▶ WORK TASK
Make a word-for-word copy of the entries below from their first line through the line with "# Cd5V4, PBE: a", and add nothing.

***

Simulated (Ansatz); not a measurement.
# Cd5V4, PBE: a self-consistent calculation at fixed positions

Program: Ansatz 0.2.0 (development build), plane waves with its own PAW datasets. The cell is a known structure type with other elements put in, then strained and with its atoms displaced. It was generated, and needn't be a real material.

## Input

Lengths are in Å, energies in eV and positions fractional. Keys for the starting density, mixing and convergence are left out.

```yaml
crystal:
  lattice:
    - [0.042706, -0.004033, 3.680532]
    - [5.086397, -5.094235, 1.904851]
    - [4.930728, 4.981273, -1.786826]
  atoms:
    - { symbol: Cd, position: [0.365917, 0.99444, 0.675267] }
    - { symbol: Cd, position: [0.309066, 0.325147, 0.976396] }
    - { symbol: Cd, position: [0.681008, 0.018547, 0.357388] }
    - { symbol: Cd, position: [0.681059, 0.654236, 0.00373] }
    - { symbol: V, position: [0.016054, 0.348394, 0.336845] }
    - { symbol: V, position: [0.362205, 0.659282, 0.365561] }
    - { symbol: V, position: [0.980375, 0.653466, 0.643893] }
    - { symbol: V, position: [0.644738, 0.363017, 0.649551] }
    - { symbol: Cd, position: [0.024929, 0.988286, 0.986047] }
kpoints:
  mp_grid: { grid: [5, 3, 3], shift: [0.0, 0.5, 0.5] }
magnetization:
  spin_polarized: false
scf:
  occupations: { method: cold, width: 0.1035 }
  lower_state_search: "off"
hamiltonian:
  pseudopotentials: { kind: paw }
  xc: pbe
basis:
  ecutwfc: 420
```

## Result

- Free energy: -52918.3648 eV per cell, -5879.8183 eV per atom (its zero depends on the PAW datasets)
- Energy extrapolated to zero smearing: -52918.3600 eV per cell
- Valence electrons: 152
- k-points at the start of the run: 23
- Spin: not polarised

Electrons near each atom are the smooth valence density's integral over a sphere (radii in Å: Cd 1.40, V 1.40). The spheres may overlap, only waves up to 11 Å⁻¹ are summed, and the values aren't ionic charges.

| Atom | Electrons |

***

▶ RESPONSE AREA
Simulated (Ansatz); not a measurement.
# Cd5V4, PBE: a self-consistent calculation at fixed positions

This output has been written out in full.